::::::

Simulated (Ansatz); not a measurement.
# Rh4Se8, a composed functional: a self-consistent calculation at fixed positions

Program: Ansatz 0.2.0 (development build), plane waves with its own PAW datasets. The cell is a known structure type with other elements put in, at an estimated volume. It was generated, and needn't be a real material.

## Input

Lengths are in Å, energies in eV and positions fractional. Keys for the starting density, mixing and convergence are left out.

::::::

ACTIVITY: Each line of the material should be duplicated exactly, please.

EXERCISE SOLUTION:
Simulated (Ansatz); not a measurement.
# Rh4Se8, a composed functional: a self-consistent calculation at fixed positions

Program: Ansatz 0.2.0 (development build), plane waves with its own PAW datasets. The cell is a known structure type with other elements put in, at an estimated volume. It was generated, and needn't be a real material.

## Input

Lengths are in Å, energies in eV and positions fractional. Keys for the starting density, mixing and convergence are left out.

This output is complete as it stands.